- **DATA EXTRACTS**
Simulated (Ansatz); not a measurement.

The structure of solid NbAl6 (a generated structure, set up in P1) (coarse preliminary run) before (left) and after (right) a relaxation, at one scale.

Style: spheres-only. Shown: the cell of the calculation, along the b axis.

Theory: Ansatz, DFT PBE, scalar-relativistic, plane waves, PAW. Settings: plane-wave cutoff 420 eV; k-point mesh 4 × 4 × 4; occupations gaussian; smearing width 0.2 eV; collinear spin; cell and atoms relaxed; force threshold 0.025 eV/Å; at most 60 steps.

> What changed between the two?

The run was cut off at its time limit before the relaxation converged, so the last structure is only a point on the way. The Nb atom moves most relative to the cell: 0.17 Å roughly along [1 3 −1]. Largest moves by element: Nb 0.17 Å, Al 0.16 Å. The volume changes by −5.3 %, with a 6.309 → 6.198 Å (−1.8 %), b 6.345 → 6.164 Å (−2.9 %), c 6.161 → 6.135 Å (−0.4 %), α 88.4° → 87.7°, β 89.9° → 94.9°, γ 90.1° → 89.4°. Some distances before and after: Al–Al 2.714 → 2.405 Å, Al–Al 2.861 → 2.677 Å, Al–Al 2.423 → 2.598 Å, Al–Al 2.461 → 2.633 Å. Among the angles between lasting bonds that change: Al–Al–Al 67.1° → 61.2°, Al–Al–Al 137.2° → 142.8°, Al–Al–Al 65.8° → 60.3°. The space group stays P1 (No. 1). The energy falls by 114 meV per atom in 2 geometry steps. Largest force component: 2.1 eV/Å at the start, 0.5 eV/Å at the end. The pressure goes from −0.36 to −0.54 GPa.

- **ASSIGNMENT**
Look back at the entries above and repeat, unchanged, every line from the line holding "Theory: Ansatz, DFT" through the line holding "between the two?".

- **EXPECTED ANSWER**
Theory: Ansatz, DFT PBE, scalar-relativistic, plane waves, PAW. Settings: plane-wave cutoff 420 eV; k-point mesh 4 × 4 × 4; occupations gaussian; smearing width 0.2 eV; collinear spin; cell and atoms relaxed; force threshold 0.025 eV/Å; at most 60 steps.

> What changed between the two?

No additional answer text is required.